# Provided material
········
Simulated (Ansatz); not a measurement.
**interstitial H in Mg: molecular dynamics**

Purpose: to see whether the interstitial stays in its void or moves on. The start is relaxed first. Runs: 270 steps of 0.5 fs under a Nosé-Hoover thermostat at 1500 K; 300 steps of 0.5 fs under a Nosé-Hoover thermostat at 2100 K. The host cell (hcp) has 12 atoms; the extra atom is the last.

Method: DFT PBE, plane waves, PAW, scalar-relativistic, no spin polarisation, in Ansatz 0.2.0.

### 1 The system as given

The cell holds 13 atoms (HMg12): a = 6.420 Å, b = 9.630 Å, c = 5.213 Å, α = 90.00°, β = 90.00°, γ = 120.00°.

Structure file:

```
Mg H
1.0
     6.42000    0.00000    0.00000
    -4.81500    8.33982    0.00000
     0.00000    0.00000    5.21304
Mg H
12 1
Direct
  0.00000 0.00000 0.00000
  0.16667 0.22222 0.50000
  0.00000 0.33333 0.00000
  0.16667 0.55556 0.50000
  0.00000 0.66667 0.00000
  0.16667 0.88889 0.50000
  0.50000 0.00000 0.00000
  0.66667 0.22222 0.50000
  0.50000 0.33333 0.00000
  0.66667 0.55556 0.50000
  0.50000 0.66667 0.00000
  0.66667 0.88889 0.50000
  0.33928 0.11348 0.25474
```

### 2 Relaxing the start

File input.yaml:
········

# Exercise
The material should be transcribed in full, character for character.

# Worked solution
Simulated (Ansatz); not a measurement.
**interstitial H in Mg: molecular dynamics**

Purpose: to see whether the interstitial stays in its void or moves on. The start is relaxed first. Runs: 270 steps of 0.5 fs under a Nosé-Hoover thermostat at 1500 K; 300 steps of 0.5 fs under a Nosé-Hoover thermostat at 2100 K. The host cell (hcp) has 12 atoms; the extra atom is the last.

Method: DFT PBE, plane waves, PAW, scalar-relativistic, no spin polarisation, in Ansatz 0.2.0.

### 1 The system as given

The cell holds 13 atoms (HMg12): a = 6.420 Å, b = 9.630 Å, c = 5.213 Å, α = 90.00°, β = 90.00°, γ = 120.00°.

Structure file:

```
Mg H
1.0
     6.42000    0.00000    0.00000
    -4.81500    8.33982    0.00000
     0.00000    0.00000    5.21304
Mg H
12 1
Direct
  0.00000 0.00000 0.00000
  0.16667 0.22222 0.50000
  0.00000 0.33333 0.00000
  0.16667 0.55556 0.50000
  0.00000 0.66667 0.00000
  0.16667 0.88889 0.50000
  0.50000 0.00000 0.00000
  0.66667 0.22222 0.50000
  0.50000 0.33333 0.00000
  0.66667 0.55556 0.50000
  0.50000 0.66667 0.00000
  0.66667 0.88889 0.50000
  0.33928 0.11348 0.25474
```

### 2 Relaxing the start

File input.yaml:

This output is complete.